Work order >> All of the records must be set down again word for word.

Dataset records >>
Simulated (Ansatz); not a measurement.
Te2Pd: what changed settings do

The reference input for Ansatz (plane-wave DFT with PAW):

Task output >>
Simulated (Ansatz); not a measurement.
Te2Pd: what changed settings do

The reference input for Ansatz (plane-wave DFT with PAW):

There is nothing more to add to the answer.